Supplied entries START
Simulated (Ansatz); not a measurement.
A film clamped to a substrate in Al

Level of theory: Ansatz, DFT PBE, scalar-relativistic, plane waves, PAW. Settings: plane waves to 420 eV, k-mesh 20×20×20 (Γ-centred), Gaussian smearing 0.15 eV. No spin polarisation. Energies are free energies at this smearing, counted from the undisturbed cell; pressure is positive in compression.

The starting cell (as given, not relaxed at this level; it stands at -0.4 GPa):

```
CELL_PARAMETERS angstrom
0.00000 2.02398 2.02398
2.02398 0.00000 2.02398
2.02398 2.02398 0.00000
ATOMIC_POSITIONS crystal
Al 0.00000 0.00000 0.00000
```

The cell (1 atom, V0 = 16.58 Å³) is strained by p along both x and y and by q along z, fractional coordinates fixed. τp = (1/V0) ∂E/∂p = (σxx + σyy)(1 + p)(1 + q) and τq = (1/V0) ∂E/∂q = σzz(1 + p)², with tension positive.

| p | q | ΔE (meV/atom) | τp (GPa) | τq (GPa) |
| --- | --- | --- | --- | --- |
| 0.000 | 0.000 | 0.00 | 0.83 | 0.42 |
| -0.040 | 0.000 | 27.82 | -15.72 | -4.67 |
Supplied entries END

> Required action: Reproduce verbatim the range of lines that opens the records and closes with the line containing "A film clamped to a substrate in Al". Omit everything after it.

> Response:
Simulated (Ansatz); not a measurement.
A film clamped to a substrate in Al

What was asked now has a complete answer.